_ _ _ _ _
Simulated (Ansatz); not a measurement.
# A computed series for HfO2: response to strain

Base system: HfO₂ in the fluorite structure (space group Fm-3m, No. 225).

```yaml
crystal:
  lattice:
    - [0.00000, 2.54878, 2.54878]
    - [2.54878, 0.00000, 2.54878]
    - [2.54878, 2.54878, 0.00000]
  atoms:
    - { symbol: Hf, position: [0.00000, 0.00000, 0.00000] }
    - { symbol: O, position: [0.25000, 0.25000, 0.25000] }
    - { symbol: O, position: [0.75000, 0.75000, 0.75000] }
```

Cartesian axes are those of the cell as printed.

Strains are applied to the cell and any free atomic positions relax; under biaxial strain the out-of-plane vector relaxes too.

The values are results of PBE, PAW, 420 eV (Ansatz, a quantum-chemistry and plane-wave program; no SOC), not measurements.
_ _ _ _ _

* WORK REQUEST
Output the material above, all of it, exactly.

* WRITTEN REPLY
Simulated (Ansatz); not a measurement.
# A computed series for HfO2: response to strain

Base system: HfO₂ in the fluorite structure (space group Fm-3m, No. 225).

```yaml
crystal:
  lattice:
    - [0.00000, 2.54878, 2.54878]
    - [2.54878, 0.00000, 2.54878]
    - [2.54878, 2.54878, 0.00000]
  atoms:
    - { symbol: Hf, position: [0.00000, 0.00000, 0.00000] }
    - { symbol: O, position: [0.25000, 0.25000, 0.25000] }
    - { symbol: O, position: [0.75000, 0.75000, 0.75000] }
```

Cartesian axes are those of the cell as printed.

Strains are applied to the cell and any free atomic positions relax; under biaxial strain the out-of-plane vector relaxes too.

The values are results of PBE, PAW, 420 eV (Ansatz, a quantum-chemistry and plane-wave program; no SOC), not measurements.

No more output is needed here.